Set down exactly the lines below, starting at the one that contains "Match each gap to its level." and ending at the one that contains "(a) r2SCAN; (b)", with both of those lines included and nothing else.

**** Excerpted data ****
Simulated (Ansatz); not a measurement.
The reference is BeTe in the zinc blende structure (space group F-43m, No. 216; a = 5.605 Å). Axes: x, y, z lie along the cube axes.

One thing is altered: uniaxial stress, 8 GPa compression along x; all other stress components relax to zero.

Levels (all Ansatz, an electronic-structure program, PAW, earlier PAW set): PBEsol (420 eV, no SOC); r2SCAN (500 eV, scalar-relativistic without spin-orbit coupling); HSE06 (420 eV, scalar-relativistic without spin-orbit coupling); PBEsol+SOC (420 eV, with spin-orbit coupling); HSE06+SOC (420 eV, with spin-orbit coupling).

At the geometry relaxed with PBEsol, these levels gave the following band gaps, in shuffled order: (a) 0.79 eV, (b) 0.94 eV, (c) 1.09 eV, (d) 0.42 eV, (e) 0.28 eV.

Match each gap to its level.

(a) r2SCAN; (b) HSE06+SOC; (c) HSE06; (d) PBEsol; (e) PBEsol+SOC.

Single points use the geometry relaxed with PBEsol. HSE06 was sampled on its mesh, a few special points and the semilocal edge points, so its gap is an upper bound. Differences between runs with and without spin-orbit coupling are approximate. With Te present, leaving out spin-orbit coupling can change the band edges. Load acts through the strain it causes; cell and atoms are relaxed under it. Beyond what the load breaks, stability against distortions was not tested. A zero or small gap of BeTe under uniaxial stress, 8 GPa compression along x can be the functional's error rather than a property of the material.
****

* **Written reply**:
Match each gap to its level.

(a) r2SCAN; (b) HSE06+SOC; (c) HSE06; (d) PBEsol; (e) PBEsol+SOC.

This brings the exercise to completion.